Work request >>
Copy exactly the stretch of data below from the line with "## Report: zincblende" through the line with "BeSe is taken", including both of those lines.

Data section >>
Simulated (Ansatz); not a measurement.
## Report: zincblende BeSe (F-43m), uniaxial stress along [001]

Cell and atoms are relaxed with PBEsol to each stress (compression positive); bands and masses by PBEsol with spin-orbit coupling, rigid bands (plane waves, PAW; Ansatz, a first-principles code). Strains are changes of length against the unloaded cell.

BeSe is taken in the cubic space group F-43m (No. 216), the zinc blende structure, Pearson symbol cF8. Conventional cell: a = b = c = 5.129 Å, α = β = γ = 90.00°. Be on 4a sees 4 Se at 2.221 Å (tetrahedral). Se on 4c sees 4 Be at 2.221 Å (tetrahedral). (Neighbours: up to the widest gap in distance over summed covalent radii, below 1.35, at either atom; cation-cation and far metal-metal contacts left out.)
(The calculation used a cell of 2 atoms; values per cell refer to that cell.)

Written solution >>
## Report: zincblende BeSe (F-43m), uniaxial stress along [001]

Cell and atoms are relaxed with PBEsol to each stress (compression positive); bands and masses by PBEsol with spin-orbit coupling, rigid bands (plane waves, PAW; Ansatz, a first-principles code). Strains are changes of length against the unloaded cell.

BeSe is taken in the cubic space group F-43m (No. 216), the zinc blende structure, Pearson symbol cF8. Conventional cell: a = b = c = 5.129 Å, α = β = γ = 90.00°. Be on 4a sees 4 Se at 2.221 Å (tetrahedral). Se on 4c sees 4 Be at 2.221 Å (tetrahedral). (Neighbours: up to the widest gap in distance over summed covalent radii, below 1.35, at either atom; cation-cation and far metal-metal contacts left out.)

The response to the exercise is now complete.